....

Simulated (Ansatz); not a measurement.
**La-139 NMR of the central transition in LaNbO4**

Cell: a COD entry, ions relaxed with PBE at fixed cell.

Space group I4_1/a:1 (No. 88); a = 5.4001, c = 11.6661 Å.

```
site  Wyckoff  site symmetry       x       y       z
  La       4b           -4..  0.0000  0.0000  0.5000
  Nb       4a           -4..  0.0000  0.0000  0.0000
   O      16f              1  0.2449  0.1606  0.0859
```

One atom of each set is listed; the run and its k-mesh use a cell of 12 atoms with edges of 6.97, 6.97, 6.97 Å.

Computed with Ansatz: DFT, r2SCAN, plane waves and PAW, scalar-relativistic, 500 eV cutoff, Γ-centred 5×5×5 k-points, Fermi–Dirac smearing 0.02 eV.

....

> _REQUIREMENT_
Output the lines above between the one holding "Cell: a COD" and the one holding "One atom of", inclusive, with nothing before or after them.

> _TASK OUTPUT_
Cell: a COD entry, ions relaxed with PBE at fixed cell.

Space group I4_1/a:1 (No. 88); a = 5.4001, c = 11.6661 Å.

```
site  Wyckoff  site symmetry       x       y       z
  La       4b           -4..  0.0000  0.0000  0.5000
  Nb       4a           -4..  0.0000  0.0000  0.0000
   O      16f              1  0.2449  0.1606  0.0859
```

One atom of each set is listed; the run and its k-mesh use a cell of 12 atoms with edges of 6.97, 6.97, 6.97 Å.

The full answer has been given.